Data for review:

──────────

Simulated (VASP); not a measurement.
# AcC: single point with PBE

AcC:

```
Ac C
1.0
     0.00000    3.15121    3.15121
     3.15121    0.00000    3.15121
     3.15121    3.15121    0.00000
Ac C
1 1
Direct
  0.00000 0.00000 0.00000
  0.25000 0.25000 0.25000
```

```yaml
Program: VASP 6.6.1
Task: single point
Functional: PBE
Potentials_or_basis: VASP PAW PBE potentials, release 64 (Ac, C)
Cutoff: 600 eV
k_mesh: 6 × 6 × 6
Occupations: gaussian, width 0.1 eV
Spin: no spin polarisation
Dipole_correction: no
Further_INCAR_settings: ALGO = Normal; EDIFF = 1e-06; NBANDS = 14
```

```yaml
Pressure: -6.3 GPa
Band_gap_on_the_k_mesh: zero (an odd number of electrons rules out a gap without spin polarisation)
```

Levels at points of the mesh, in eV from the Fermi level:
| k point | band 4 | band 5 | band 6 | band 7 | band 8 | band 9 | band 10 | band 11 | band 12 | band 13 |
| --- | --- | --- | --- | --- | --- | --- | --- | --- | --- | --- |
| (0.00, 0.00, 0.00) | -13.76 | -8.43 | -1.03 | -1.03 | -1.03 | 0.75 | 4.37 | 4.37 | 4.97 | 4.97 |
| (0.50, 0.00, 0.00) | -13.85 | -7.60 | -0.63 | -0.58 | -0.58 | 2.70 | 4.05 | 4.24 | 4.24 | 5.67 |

──────────

Exercise: Restate the whole listing word for word so that no line differs from the original.

Exercise output:
Simulated (VASP); not a measurement.
# AcC: single point with PBE

AcC:

```
Ac C
1.0
     0.00000    3.15121    3.15121
     3.15121    0.00000    3.15121
     3.15121    3.15121    0.00000
Ac C
1 1
Direct
  0.00000 0.00000 0.00000
  0.25000 0.25000 0.25000
```

```yaml
Program: VASP 6.6.1
Task: single point
Functional: PBE
Potentials_or_basis: VASP PAW PBE potentials, release 64 (Ac, C)
Cutoff: 600 eV
k_mesh: 6 × 6 × 6
Occupations: gaussian, width 0.1 eV
Spin: no spin polarisation
Dipole_correction: no
Further_INCAR_settings: ALGO = Normal; EDIFF = 1e-06; NBANDS = 14
```

```yaml
Pressure: -6.3 GPa
Band_gap_on_the_k_mesh: zero (an odd number of electrons rules out a gap without spin polarisation)
```

Levels at points of the mesh, in eV from the Fermi level:
| k point | band 4 | band 5 | band 6 | band 7 | band 8 | band 9 | band 10 | band 11 | band 12 | band 13 |
| --- | --- | --- | --- | --- | --- | --- | --- | --- | --- | --- |
| (0.00, 0.00, 0.00) | -13.76 | -8.43 | -1.03 | -1.03 | -1.03 | 0.75 | 4.37 | 4.37 | 4.97 | 4.97 |
| (0.50, 0.00, 0.00) | -13.85 | -7.60 | -0.63 | -0.58 | -0.58 | 2.70 | 4.05 | 4.24 | 4.24 | 5.67 |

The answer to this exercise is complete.